### WORK ORDER
Return each of the entries below word for word.

^^^^

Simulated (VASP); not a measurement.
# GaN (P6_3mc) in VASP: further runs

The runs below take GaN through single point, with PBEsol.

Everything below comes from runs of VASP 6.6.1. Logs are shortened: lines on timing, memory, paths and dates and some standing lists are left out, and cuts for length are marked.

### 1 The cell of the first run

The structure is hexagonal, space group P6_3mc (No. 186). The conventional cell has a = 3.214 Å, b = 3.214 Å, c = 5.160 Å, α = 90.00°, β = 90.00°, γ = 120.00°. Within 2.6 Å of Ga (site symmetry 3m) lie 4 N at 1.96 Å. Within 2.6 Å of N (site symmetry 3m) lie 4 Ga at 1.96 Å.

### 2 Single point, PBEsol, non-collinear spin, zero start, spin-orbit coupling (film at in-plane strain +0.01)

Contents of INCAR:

^^^^

### EXPECTED ANSWER
Simulated (VASP); not a measurement.
# GaN (P6_3mc) in VASP: further runs

The runs below take GaN through single point, with PBEsol.

Everything below comes from runs of VASP 6.6.1. Logs are shortened: lines on timing, memory, paths and dates and some standing lists are left out, and cuts for length are marked.

### 1 The cell of the first run

The structure is hexagonal, space group P6_3mc (No. 186). The conventional cell has a = 3.214 Å, b = 3.214 Å, c = 5.160 Å, α = 90.00°, β = 90.00°, γ = 120.00°. Within 2.6 Å of Ga (site symmetry 3m) lie 4 N at 1.96 Å. Within 2.6 Å of N (site symmetry 3m) lie 4 Ga at 1.96 Å.

### 2 Single point, PBEsol, non-collinear spin, zero start, spin-orbit coupling (film at in-plane strain +0.01)

Contents of INCAR:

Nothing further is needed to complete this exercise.